++++ MATERIAL PROVIDED ++++

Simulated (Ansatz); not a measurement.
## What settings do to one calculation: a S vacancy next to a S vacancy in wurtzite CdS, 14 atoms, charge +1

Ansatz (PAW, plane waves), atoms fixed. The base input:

++++

- _WORK TASK_
A faithful, word-for-word transcription of the data above is required.

- _WRITTEN RESPONSE_
Simulated (Ansatz); not a measurement.
## What settings do to one calculation: a S vacancy next to a S vacancy in wurtzite CdS, 14 atoms, charge +1

Ansatz (PAW, plane waves), atoms fixed. The base input:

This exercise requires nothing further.